After repeating the line containing "Task: What layers", stop; until then, repeat each line of the listing below exactly, starting with the first.

————————
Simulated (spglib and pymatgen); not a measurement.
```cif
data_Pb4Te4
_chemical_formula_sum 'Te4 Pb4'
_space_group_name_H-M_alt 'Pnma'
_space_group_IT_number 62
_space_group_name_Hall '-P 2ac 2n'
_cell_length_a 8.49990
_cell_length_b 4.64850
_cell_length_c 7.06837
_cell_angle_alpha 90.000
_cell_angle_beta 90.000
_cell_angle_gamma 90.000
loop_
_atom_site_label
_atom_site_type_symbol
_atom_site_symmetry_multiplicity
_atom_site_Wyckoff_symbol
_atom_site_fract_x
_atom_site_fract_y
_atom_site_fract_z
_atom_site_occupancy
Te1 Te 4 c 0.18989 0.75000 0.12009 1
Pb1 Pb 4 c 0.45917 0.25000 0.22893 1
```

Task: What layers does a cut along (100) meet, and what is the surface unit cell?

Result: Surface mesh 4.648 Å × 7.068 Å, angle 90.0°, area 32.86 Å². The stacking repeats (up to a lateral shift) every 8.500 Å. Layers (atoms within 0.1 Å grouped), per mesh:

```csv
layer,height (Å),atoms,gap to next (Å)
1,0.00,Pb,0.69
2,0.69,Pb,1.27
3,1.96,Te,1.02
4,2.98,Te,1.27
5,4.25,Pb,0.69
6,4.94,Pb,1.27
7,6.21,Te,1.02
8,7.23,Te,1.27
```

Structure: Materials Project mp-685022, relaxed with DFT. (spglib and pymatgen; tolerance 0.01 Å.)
————————

## Problem solution
Simulated (spglib and pymatgen); not a measurement.
```cif
data_Pb4Te4
_chemical_formula_sum 'Te4 Pb4'
_space_group_name_H-M_alt 'Pnma'
_space_group_IT_number 62
_space_group_name_Hall '-P 2ac 2n'
_cell_length_a 8.49990
_cell_length_b 4.64850
_cell_length_c 7.06837
_cell_angle_alpha 90.000
_cell_angle_beta 90.000
_cell_angle_gamma 90.000
loop_
_atom_site_label
_atom_site_type_symbol
_atom_site_symmetry_multiplicity
_atom_site_Wyckoff_symbol
_atom_site_fract_x
_atom_site_fract_y
_atom_site_fract_z
_atom_site_occupancy
Te1 Te 4 c 0.18989 0.75000 0.12009 1
Pb1 Pb 4 c 0.45917 0.25000 0.22893 1
```

Task: What layers does a cut along (100) meet, and what is the surface unit cell?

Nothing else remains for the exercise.